■ Exercise data
- - -

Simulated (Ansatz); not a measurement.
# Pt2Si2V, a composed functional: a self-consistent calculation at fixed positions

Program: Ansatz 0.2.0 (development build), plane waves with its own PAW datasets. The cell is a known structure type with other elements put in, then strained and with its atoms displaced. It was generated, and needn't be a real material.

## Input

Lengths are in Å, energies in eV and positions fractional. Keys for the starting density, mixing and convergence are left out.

- - -

■ Work request
Answer by repeating every line of the listing exactly.

■ Expected answer
Simulated (Ansatz); not a measurement.
# Pt2Si2V, a composed functional: a self-consistent calculation at fixed positions

Program: Ansatz 0.2.0 (development build), plane waves with its own PAW datasets. The cell is a known structure type with other elements put in, then strained and with its atoms displaced. It was generated, and needn't be a real material.

## Input

Lengths are in Å, energies in eV and positions fractional. Keys for the starting density, mixing and convergence are left out.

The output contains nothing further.